Print all the records below, word for word and in full.

Dataset extract
= = =
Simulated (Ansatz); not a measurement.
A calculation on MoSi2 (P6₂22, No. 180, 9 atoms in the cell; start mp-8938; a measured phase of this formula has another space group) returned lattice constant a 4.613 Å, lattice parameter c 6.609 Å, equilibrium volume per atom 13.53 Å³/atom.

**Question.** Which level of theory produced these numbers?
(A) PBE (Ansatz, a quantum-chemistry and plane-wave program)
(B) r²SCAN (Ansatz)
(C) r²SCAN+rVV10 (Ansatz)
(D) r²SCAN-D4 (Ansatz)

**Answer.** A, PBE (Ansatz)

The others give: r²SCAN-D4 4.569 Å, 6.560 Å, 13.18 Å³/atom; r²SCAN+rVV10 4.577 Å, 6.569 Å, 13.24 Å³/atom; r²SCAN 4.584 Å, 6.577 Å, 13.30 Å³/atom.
= = =

Answer space
Simulated (Ansatz); not a measurement.
A calculation on MoSi2 (P6₂22, No. 180, 9 atoms in the cell; start mp-8938; a measured phase of this formula has another space group) returned lattice constant a 4.613 Å, lattice parameter c 6.609 Å, equilibrium volume per atom 13.53 Å³/atom.

**Question.** Which level of theory produced these numbers?
(A) PBE (Ansatz, a quantum-chemistry and plane-wave program)
(B) r²SCAN (Ansatz)
(C) r²SCAN+rVV10 (Ansatz)
(D) r²SCAN-D4 (Ansatz)

**Answer.** A, PBE (Ansatz)

The others give: r²SCAN-D4 4.569 Å, 6.560 Å, 13.18 Å³/atom; r²SCAN+rVV10 4.577 Å, 6.569 Å, 13.24 Å³/atom; r²SCAN 4.584 Å, 6.577 Å, 13.30 Å³/atom.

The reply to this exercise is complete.